• REQUIREMENT
Exactly the lines from the opening of the records through the line containing "The density hangs" should be copied, with both included.

☆ ☆ ☆ ☆

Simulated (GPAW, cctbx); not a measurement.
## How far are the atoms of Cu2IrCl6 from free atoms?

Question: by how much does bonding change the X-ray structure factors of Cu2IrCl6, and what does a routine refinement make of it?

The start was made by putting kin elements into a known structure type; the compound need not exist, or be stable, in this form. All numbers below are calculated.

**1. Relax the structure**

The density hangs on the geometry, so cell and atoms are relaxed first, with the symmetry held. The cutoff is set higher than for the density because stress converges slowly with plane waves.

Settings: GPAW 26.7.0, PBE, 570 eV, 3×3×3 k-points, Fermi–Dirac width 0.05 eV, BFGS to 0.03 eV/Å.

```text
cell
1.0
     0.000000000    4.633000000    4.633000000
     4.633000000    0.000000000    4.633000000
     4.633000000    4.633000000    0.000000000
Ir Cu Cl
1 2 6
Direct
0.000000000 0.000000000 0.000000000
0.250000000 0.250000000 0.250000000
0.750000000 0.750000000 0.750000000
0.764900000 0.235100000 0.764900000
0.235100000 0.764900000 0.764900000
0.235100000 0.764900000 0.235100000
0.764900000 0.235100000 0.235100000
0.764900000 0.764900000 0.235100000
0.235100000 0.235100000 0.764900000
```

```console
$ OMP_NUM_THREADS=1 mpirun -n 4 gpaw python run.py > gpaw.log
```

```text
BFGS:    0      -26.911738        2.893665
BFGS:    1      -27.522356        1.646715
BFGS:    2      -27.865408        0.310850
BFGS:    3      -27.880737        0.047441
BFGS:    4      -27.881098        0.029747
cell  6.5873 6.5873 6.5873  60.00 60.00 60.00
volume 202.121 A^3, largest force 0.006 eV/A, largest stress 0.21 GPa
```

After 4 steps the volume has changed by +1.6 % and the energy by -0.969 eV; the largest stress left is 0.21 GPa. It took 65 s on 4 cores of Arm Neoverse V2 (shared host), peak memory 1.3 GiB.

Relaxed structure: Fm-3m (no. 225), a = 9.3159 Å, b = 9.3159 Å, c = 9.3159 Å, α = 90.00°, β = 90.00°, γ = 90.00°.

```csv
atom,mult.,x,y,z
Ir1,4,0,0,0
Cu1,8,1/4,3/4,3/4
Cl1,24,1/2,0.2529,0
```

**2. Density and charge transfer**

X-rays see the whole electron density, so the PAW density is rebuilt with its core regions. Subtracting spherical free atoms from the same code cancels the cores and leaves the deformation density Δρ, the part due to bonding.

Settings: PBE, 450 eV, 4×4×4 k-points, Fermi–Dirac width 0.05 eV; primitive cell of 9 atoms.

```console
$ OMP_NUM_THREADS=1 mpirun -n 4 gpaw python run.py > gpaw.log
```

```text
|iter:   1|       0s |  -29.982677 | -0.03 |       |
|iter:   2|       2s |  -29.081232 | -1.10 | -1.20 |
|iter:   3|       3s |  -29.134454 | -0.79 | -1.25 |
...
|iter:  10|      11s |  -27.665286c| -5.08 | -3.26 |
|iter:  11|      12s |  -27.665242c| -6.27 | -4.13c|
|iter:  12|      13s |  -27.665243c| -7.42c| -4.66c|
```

☆ ☆ ☆ ☆

• TASK SOLUTION
Simulated (GPAW, cctbx); not a measurement.
## How far are the atoms of Cu2IrCl6 from free atoms?

Question: by how much does bonding change the X-ray structure factors of Cu2IrCl6, and what does a routine refinement make of it?

The start was made by putting kin elements into a known structure type; the compound need not exist, or be stable, in this form. All numbers below are calculated.

**1. Relax the structure**

The density hangs on the geometry, so cell and atoms are relaxed first, with the symmetry held. The cutoff is set higher than for the density because stress converges slowly with plane waves.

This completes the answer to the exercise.